_EXERCISE_
Reproduce each line from the first in the data through the line that contains "Method of the" exactly; give nothing else.

─── DATASET RECORDS

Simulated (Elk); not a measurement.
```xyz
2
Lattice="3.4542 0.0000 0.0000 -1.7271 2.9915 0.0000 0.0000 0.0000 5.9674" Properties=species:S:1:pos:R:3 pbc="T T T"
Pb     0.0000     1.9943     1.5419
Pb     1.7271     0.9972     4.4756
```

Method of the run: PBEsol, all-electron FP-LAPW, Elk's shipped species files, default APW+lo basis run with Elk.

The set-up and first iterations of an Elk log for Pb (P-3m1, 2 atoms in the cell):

──────

_PROBLEM SOLUTION_
Simulated (Elk); not a measurement.
```xyz
2
Lattice="3.4542 0.0000 0.0000 -1.7271 2.9915 0.0000 0.0000 0.0000 5.9674" Properties=species:S:1:pos:R:3 pbc="T T T"
Pb     0.0000     1.9943     1.5419
Pb     1.7271     0.9972     4.4756
```

Method of the run: PBEsol, all-electron FP-LAPW, Elk's shipped species files, default APW+lo basis run with Elk.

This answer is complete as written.